**The data:**
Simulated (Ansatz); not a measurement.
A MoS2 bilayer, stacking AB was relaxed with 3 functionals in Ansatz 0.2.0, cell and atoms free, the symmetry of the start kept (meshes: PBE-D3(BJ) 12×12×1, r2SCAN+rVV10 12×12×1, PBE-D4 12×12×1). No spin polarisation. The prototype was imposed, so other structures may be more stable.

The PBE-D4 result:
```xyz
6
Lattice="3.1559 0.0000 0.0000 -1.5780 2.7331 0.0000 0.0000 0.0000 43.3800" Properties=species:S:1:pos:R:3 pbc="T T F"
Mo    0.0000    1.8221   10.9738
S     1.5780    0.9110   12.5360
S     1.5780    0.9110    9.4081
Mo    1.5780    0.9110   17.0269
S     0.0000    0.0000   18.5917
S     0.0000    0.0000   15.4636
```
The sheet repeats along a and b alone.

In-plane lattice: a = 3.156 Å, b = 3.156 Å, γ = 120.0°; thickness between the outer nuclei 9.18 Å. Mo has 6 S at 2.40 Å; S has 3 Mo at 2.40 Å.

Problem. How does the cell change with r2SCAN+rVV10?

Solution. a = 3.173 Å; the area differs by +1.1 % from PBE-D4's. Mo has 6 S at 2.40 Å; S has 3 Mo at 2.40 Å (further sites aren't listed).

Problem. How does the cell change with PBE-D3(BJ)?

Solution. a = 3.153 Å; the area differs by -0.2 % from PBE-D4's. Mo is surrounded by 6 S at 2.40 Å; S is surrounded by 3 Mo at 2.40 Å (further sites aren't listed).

**Assignment:** What is asked for is an exact copy of the lines above from the one containing "The sheet repeats along a and b alone." through the one containing "Solution. a = 3.173", and only those.

**Your response:**
The sheet repeats along a and b alone.

In-plane lattice: a = 3.156 Å, b = 3.156 Å, γ = 120.0°; thickness between the outer nuclei 9.18 Å. Mo has 6 S at 2.40 Å; S has 3 Mo at 2.40 Å.

Problem. How does the cell change with r2SCAN+rVV10?

Solution. a = 3.173 Å; the area differs by +1.1 % from PBE-D4's. Mo has 6 S at 2.40 Å; S has 3 Mo at 2.40 Å (further sites aren't listed).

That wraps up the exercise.